Task item
Transcribe the listing below only from the line with "wrong with it?" up to and including the line with "The two runs".

(Data under study Opens)
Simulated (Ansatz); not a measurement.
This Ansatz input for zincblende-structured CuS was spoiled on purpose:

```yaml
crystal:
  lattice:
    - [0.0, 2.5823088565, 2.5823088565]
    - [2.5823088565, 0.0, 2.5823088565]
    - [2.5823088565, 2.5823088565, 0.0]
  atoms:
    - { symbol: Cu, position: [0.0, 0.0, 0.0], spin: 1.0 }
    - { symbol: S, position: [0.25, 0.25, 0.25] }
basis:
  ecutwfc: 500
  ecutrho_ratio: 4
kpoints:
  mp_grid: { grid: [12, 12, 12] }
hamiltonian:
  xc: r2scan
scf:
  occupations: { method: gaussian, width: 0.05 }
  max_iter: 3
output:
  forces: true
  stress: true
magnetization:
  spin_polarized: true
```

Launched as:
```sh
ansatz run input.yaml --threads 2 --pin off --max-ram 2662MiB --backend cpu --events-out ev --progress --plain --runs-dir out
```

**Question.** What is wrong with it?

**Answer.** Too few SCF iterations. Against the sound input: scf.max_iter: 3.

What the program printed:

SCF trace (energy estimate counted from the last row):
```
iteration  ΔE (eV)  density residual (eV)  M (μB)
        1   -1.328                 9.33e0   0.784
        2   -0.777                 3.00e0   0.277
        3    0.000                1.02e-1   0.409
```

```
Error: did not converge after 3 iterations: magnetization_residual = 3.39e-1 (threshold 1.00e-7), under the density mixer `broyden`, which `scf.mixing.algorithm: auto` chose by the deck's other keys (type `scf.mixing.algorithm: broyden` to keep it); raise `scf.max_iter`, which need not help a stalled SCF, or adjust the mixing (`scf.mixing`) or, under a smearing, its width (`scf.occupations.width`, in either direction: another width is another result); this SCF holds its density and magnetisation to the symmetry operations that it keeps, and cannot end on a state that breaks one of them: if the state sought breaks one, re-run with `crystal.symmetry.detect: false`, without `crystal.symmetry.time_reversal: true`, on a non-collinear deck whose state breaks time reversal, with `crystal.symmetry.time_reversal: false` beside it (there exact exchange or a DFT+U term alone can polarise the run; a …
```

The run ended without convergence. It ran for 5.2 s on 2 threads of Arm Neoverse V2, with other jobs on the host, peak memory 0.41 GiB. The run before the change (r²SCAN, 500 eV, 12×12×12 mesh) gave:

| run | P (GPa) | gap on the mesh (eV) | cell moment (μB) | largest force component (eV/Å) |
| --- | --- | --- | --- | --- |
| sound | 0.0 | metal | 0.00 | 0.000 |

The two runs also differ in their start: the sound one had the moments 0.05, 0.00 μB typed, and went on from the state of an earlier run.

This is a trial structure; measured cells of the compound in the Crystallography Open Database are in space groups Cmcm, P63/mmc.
(Data under study Closes)

Task response
**Question.** What is wrong with it?

**Answer.** Too few SCF iterations. Against the sound input: scf.max_iter: 3.

What the program printed:

SCF trace (energy estimate counted from the last row):
```
iteration  ΔE (eV)  density residual (eV)  M (μB)
        1   -1.328                 9.33e0   0.784
        2   -0.777                 3.00e0   0.277
        3    0.000                1.02e-1   0.409
```

```
Error: did not converge after 3 iterations: magnetization_residual = 3.39e-1 (threshold 1.00e-7), under the density mixer `broyden`, which `scf.mixing.algorithm: auto` chose by the deck's other keys (type `scf.mixing.algorithm: broyden` to keep it); raise `scf.max_iter`, which need not help a stalled SCF, or adjust the mixing (`scf.mixing`) or, under a smearing, its width (`scf.occupations.width`, in either direction: another width is another result); this SCF holds its density and magnetisation to the symmetry operations that it keeps, and cannot end on a state that breaks one of them: if the state sought breaks one, re-run with `crystal.symmetry.detect: false`, without `crystal.symmetry.time_reversal: true`, on a non-collinear deck whose state breaks time reversal, with `crystal.symmetry.time_reversal: false` beside it (there exact exchange or a DFT+U term alone can polarise the run; a …
```

The run ended without convergence. It ran for 5.2 s on 2 threads of Arm Neoverse V2, with other jobs on the host, peak memory 0.41 GiB. The run before the change (r²SCAN, 500 eV, 12×12×12 mesh) gave:

| run | P (GPa) | gap on the mesh (eV) | cell moment (μB) | largest force component (eV/Å) |
| --- | --- | --- | --- | --- |
| sound | 0.0 | metal | 0.00 | 0.000 |

The two runs also differ in their start: the sound one had the moments 0.05, 0.00 μB typed, and went on from the state of an earlier run.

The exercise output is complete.